------ Record extracts ------
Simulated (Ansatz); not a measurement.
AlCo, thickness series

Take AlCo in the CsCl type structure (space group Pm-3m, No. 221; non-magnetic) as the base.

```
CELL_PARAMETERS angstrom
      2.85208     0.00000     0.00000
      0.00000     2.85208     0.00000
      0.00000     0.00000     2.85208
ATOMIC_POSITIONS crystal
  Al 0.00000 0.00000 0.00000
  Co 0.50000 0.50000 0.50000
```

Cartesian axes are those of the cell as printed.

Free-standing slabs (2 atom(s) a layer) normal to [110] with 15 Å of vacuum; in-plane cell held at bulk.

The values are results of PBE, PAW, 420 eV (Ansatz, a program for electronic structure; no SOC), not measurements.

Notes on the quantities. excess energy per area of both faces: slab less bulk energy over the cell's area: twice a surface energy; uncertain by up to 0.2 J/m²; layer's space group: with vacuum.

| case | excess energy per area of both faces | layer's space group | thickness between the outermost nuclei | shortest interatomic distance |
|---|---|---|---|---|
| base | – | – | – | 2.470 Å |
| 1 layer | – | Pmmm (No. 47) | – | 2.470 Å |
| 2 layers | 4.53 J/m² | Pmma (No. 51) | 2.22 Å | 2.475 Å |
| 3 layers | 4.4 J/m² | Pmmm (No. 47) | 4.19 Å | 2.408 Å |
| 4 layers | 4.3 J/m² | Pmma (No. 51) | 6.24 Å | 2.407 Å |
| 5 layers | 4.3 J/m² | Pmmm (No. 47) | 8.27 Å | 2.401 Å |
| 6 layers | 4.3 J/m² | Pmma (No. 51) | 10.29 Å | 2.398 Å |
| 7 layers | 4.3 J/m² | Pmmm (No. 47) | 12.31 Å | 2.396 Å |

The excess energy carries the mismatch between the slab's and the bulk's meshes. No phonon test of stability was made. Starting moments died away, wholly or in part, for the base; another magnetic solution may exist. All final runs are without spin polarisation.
------

== Assigned task ==
With the first line of the material as the start and the line containing "Free-standing slabs (2" as the end, repeat that span exactly and add nothing.

== Exercise output ==
Simulated (Ansatz); not a measurement.
AlCo, thickness series

Take AlCo in the CsCl type structure (space group Pm-3m, No. 221; non-magnetic) as the base.

```
CELL_PARAMETERS angstrom
      2.85208     0.00000     0.00000
      0.00000     2.85208     0.00000
      0.00000     0.00000     2.85208
ATOMIC_POSITIONS crystal
  Al 0.00000 0.00000 0.00000
  Co 0.50000 0.50000 0.50000
```

Cartesian axes are those of the cell as printed.

Free-standing slabs (2 atom(s) a layer) normal to [110] with 15 Å of vacuum; in-plane cell held at bulk.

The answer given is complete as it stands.